Work order: Treat the line containing "Method: DFT LDA, scalar-relativistic, plane" as the last one, and return every line exactly from the first line of the material below up to it.

Records supplied:
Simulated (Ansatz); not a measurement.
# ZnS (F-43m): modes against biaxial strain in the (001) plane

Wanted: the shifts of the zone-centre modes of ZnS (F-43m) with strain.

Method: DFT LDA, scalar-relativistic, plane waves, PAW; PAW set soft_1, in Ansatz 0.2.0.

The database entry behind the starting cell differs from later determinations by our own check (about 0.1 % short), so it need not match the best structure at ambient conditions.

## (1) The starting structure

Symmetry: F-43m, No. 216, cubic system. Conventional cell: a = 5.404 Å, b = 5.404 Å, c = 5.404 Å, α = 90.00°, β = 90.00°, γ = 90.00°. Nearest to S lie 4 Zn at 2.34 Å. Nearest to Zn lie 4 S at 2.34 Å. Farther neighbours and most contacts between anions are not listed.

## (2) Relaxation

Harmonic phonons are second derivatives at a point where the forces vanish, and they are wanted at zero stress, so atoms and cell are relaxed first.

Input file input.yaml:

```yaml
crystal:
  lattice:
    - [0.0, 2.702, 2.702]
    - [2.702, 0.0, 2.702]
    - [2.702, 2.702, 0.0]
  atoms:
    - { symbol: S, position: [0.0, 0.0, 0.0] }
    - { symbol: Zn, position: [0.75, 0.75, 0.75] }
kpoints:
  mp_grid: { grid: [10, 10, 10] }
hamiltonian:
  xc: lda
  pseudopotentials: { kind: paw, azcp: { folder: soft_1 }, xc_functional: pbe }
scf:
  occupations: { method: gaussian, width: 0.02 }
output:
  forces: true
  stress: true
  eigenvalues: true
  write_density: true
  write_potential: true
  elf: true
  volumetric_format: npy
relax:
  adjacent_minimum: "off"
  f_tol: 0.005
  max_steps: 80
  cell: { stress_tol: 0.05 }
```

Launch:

Task result:
Simulated (Ansatz); not a measurement.
# ZnS (F-43m): modes against biaxial strain in the (001) plane

Wanted: the shifts of the zone-centre modes of ZnS (F-43m) with strain.

Method: DFT LDA, scalar-relativistic, plane waves, PAW; PAW set soft_1, in Ansatz 0.2.0.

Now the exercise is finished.